ASSIGNMENT: Each entry below is to be copied verbatim, with no line missing.

START DATA LISTING
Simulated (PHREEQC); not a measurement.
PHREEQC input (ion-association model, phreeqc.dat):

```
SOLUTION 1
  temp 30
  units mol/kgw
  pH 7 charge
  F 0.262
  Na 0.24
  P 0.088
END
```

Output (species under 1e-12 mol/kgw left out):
END DATA LISTING

WRITTEN SOLUTION:
Simulated (PHREEQC); not a measurement.
PHREEQC input (ion-association model, phreeqc.dat):

```
SOLUTION 1
  temp 30
  units mol/kgw
  pH 7 charge
  F 0.262
  Na 0.24
  P 0.088
END
```

Output (species under 1e-12 mol/kgw left out):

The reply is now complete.